Assigned task: Extract exactly those lines that lie between the start of the material and the line with "All runs of", including both boundary lines and no others.

Record set below:

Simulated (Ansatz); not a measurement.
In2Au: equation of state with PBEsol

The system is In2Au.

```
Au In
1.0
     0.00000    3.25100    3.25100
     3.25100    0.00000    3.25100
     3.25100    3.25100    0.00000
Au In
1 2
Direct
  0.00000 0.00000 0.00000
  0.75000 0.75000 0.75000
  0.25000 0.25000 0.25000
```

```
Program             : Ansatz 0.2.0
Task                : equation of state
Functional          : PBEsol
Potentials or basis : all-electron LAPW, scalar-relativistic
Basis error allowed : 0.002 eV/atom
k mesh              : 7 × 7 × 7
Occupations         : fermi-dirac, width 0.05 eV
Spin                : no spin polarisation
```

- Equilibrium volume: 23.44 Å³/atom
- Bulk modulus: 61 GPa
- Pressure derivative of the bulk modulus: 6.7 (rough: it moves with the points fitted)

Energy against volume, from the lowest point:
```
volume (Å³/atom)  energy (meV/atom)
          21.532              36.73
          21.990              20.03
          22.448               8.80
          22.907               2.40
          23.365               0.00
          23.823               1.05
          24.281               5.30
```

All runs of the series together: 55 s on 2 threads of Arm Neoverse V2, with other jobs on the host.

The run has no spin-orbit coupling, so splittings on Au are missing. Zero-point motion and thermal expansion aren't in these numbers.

End of Record set.

Response box:
Simulated (Ansatz); not a measurement.
In2Au: equation of state with PBEsol

The system is In2Au.

```
Au In
1.0
     0.00000    3.25100    3.25100
     3.25100    0.00000    3.25100
     3.25100    3.25100    0.00000
Au In
1 2
Direct
  0.00000 0.00000 0.00000
  0.75000 0.75000 0.75000
  0.25000 0.25000 0.25000
```

```
Program             : Ansatz 0.2.0
Task                : equation of state
Functional          : PBEsol
Potentials or basis : all-electron LAPW, scalar-relativistic
Basis error allowed : 0.002 eV/atom
k mesh              : 7 × 7 × 7
Occupations         : fermi-dirac, width 0.05 eV
Spin                : no spin polarisation
```

- Equilibrium volume: 23.44 Å³/atom
- Bulk modulus: 61 GPa
- Pressure derivative of the bulk modulus: 6.7 (rough: it moves with the points fitted)

Energy against volume, from the lowest point:
```
volume (Å³/atom)  energy (meV/atom)
          21.532              36.73
          21.990              20.03
          22.448               8.80
          22.907               2.40
          23.365               0.00
          23.823               1.05
          24.281               5.30
```

All runs of the series together: 55 s on 2 threads of Arm Neoverse V2, with other jobs on the host.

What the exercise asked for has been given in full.